**WORK REQUEST**: An exact repetition of the listing is required.

**STORED DATA**:
=== Begin Enclosure ===
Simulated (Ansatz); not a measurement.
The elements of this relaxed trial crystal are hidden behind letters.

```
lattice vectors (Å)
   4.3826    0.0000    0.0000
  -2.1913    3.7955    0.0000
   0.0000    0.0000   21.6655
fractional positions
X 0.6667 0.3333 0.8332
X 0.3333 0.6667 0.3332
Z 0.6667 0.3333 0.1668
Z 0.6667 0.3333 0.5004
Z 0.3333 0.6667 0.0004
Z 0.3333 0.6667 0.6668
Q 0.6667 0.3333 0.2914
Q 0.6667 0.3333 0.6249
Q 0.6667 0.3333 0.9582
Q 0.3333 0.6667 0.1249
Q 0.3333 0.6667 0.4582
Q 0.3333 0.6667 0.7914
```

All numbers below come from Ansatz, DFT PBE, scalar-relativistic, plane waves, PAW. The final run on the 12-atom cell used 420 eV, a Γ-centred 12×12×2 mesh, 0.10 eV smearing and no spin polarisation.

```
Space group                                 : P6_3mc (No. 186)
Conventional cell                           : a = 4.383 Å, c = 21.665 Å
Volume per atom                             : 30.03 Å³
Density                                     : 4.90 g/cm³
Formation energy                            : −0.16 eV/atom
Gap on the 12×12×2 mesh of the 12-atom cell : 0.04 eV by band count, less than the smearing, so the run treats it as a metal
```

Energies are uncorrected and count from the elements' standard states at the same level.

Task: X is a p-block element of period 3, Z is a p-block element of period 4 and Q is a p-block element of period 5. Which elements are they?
=== End Enclosure ===

**EXERCISE OUTPUT**:
Simulated (Ansatz); not a measurement.
The elements of this relaxed trial crystal are hidden behind letters.

```
lattice vectors (Å)
   4.3826    0.0000    0.0000
  -2.1913    3.7955    0.0000
   0.0000    0.0000   21.6655
fractional positions
X 0.6667 0.3333 0.8332
X 0.3333 0.6667 0.3332
Z 0.6667 0.3333 0.1668
Z 0.6667 0.3333 0.5004
Z 0.3333 0.6667 0.0004
Z 0.3333 0.6667 0.6668
Q 0.6667 0.3333 0.2914
Q 0.6667 0.3333 0.6249
Q 0.6667 0.3333 0.9582
Q 0.3333 0.6667 0.1249
Q 0.3333 0.6667 0.4582
Q 0.3333 0.6667 0.7914
```

All numbers below come from Ansatz, DFT PBE, scalar-relativistic, plane waves, PAW. The final run on the 12-atom cell used 420 eV, a Γ-centred 12×12×2 mesh, 0.10 eV smearing and no spin polarisation.

```
Space group                                 : P6_3mc (No. 186)
Conventional cell                           : a = 4.383 Å, c = 21.665 Å
Volume per atom                             : 30.03 Å³
Density                                     : 4.90 g/cm³
Formation energy                            : −0.16 eV/atom
Gap on the 12×12×2 mesh of the 12-atom cell : 0.04 eV by band count, less than the smearing, so the run treats it as a metal
```

Energies are uncorrected and count from the elements' standard states at the same level.

Task: X is a p-block element of period 3, Z is a p-block element of period 4 and Q is a p-block element of period 5. Which elements are they?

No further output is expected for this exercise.